--- --- ---
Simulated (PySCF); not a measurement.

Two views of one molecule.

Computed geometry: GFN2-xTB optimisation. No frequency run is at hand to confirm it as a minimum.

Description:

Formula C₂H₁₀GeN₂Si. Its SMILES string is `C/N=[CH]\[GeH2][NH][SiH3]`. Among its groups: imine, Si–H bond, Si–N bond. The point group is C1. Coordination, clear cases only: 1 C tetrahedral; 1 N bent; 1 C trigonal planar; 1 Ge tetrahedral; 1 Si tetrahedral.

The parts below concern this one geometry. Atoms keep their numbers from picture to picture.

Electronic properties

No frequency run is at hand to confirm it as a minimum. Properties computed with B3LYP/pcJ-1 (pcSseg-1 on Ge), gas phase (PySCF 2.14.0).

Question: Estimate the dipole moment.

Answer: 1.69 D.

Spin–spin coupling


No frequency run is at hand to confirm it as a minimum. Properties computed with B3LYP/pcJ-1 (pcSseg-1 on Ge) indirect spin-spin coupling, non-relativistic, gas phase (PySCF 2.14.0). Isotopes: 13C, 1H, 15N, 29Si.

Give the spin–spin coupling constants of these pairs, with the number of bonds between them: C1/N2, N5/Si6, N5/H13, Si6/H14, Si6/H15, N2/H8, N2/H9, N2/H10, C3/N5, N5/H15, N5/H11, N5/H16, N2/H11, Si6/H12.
--- --- ---

◆ **BRIEF**
Lines from the top of the data above through the line containing "1H, 15N, 29Si." must be repeated exactly. All other lines stay out.

◆ **WORKED SOLUTION**
Simulated (PySCF); not a measurement.

Two views of one molecule.

Computed geometry: GFN2-xTB optimisation. No frequency run is at hand to confirm it as a minimum.

Description:

Formula C₂H₁₀GeN₂Si. Its SMILES string is `C/N=[CH]\[GeH2][NH][SiH3]`. Among its groups: imine, Si–H bond, Si–N bond. The point group is C1. Coordination, clear cases only: 1 C tetrahedral; 1 N bent; 1 C trigonal planar; 1 Ge tetrahedral; 1 Si tetrahedral.

The parts below concern this one geometry. Atoms keep their numbers from picture to picture.

Electronic properties

No frequency run is at hand to confirm it as a minimum. Properties computed with B3LYP/pcJ-1 (pcSseg-1 on Ge), gas phase (PySCF 2.14.0).

Question: Estimate the dipole moment.

Answer: 1.69 D.

Spin–spin coupling


No frequency run is at hand to confirm it as a minimum. Properties computed with B3LYP/pcJ-1 (pcSseg-1 on Ge) indirect spin-spin coupling, non-relativistic, gas phase (PySCF 2.14.0). Isotopes: 13C, 1H, 15N, 29Si.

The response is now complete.